(Data):
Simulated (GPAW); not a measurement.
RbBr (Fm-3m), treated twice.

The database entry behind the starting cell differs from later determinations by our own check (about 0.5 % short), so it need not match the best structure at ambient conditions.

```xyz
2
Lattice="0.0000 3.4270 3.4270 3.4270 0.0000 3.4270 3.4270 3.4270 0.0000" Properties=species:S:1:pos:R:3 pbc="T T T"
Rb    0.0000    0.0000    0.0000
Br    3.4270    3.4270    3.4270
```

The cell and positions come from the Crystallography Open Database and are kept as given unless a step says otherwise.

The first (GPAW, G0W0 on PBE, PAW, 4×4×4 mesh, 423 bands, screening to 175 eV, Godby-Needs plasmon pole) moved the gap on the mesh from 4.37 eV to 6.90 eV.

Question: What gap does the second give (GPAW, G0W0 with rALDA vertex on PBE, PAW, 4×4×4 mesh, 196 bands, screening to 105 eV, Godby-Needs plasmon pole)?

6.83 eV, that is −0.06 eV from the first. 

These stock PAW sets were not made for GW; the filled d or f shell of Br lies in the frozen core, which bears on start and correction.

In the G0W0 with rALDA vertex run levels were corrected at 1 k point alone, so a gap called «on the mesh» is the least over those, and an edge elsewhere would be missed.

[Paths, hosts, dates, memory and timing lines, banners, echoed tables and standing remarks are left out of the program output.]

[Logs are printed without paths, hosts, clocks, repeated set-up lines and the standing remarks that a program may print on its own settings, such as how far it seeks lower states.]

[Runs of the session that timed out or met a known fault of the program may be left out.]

(Activity):
From the line holding "[Paths, hosts, dates, memory" to the line holding "[Logs are printed", inclusive, restate each line above exactly as written.

(Task result):
[Paths, hosts, dates, memory and timing lines, banners, echoed tables and standing remarks are left out of the program output.]

[Logs are printed without paths, hosts, clocks, repeated set-up lines and the standing remarks that a program may print on its own settings, such as how far it seeks lower states.]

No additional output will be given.